## Data shown
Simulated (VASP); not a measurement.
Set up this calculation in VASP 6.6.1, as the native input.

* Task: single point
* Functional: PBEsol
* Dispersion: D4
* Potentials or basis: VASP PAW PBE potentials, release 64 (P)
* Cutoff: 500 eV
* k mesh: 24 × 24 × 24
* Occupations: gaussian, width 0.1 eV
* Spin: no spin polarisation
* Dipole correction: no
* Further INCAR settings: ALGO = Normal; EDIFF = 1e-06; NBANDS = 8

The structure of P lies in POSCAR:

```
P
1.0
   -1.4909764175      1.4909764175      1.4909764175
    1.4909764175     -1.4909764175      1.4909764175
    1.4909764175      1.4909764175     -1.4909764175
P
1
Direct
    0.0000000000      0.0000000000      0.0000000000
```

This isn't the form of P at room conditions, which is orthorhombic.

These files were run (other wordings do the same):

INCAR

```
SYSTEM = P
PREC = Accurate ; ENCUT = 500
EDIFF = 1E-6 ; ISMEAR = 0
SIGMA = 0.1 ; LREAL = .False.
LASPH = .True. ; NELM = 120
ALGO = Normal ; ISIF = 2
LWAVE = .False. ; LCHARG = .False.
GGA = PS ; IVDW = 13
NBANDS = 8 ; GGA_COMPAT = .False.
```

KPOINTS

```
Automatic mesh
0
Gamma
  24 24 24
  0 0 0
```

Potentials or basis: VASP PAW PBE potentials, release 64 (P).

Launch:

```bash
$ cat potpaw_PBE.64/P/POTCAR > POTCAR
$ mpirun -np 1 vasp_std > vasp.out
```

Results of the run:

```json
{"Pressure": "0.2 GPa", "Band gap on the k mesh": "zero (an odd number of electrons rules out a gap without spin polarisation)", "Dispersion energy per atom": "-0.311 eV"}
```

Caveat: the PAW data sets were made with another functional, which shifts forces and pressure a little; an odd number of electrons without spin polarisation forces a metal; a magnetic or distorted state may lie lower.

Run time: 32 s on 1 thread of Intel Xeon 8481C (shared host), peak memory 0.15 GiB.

## Activity
Return the lines exactly as they stand, please. Start at the top of the material and finish with the line where "Caveat: the PAW" appears.

## Exercise response
Simulated (VASP); not a measurement.
Set up this calculation in VASP 6.6.1, as the native input.

* Task: single point
* Functional: PBEsol
* Dispersion: D4
* Potentials or basis: VASP PAW PBE potentials, release 64 (P)
* Cutoff: 500 eV
* k mesh: 24 × 24 × 24
* Occupations: gaussian, width 0.1 eV
* Spin: no spin polarisation
* Dipole correction: no
* Further INCAR settings: ALGO = Normal; EDIFF = 1e-06; NBANDS = 8

The structure of P lies in POSCAR:

```
P
1.0
   -1.4909764175      1.4909764175      1.4909764175
    1.4909764175     -1.4909764175      1.4909764175
    1.4909764175      1.4909764175     -1.4909764175
P
1
Direct
    0.0000000000      0.0000000000      0.0000000000
```

This isn't the form of P at room conditions, which is orthorhombic.

These files were run (other wordings do the same):

INCAR

```
SYSTEM = P
PREC = Accurate ; ENCUT = 500
EDIFF = 1E-6 ; ISMEAR = 0
SIGMA = 0.1 ; LREAL = .False.
LASPH = .True. ; NELM = 120
ALGO = Normal ; ISIF = 2
LWAVE = .False. ; LCHARG = .False.
GGA = PS ; IVDW = 13
NBANDS = 8 ; GGA_COMPAT = .False.
```

KPOINTS

```
Automatic mesh
0
Gamma
  24 24 24
  0 0 0
```

Potentials or basis: VASP PAW PBE potentials, release 64 (P).

Launch:

```bash
$ cat potpaw_PBE.64/P/POTCAR > POTCAR
$ mpirun -np 1 vasp_std > vasp.out
```

Results of the run:

```json
{"Pressure": "0.2 GPa", "Band gap on the k mesh": "zero (an odd number of electrons rules out a gap without spin polarisation)", "Dispersion energy per atom": "-0.311 eV"}
```

Caveat: the PAW data sets were made with another functional, which shifts forces and pressure a little; an odd number of electrons without spin polarisation forces a metal; a magnetic or distorted state may lie lower.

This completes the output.